________

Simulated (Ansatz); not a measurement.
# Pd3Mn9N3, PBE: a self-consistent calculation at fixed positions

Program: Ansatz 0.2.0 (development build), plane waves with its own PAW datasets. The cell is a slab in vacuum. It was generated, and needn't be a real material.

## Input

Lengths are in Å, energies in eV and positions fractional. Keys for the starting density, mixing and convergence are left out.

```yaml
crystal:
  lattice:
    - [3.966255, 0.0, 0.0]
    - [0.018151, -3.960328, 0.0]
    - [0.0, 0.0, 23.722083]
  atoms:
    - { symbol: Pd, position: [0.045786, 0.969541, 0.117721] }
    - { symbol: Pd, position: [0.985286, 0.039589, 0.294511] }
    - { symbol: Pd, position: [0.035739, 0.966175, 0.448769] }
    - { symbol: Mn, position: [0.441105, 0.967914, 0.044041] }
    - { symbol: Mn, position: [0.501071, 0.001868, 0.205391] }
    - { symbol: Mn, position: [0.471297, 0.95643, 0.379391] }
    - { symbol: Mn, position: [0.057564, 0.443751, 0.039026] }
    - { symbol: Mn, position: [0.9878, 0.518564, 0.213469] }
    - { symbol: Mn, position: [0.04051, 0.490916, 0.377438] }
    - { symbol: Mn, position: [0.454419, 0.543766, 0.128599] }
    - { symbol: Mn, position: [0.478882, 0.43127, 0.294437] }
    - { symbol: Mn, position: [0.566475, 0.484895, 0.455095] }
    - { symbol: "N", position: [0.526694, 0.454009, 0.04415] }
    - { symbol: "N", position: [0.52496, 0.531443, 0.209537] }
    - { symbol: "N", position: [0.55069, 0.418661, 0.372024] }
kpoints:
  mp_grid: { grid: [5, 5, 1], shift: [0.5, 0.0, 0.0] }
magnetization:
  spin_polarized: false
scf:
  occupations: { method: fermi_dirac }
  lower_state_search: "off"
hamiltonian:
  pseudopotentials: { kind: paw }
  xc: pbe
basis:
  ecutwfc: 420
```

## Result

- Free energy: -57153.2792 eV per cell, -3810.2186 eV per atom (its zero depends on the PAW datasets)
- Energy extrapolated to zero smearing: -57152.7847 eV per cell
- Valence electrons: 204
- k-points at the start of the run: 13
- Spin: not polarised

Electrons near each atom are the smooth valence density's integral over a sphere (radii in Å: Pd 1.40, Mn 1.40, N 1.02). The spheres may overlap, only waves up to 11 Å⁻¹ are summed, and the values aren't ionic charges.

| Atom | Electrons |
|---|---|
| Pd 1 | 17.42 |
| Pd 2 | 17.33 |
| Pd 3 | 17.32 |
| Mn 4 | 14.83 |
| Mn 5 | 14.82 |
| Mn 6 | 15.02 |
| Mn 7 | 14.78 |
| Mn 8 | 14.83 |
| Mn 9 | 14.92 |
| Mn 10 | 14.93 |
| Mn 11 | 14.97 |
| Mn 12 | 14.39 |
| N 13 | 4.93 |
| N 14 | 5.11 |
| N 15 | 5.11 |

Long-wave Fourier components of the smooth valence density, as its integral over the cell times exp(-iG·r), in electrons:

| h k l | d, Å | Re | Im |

________

→ **WORK ORDER**
Set down exactly the lines of the data above, beginning with the line that has "8 | 14.83 |" and ending with the line that has "Long-wave Fourier components", and no others.

→ **EXERCISE ANSWER**
| Mn 8 | 14.83 |
| Mn 9 | 14.92 |
| Mn 10 | 14.93 |
| Mn 11 | 14.97 |
| Mn 12 | 14.39 |
| N 13 | 4.93 |
| N 14 | 5.11 |
| N 15 | 5.11 |

Long-wave Fourier components of the smooth valence density, as its integral over the cell times exp(-iG·r), in electrons:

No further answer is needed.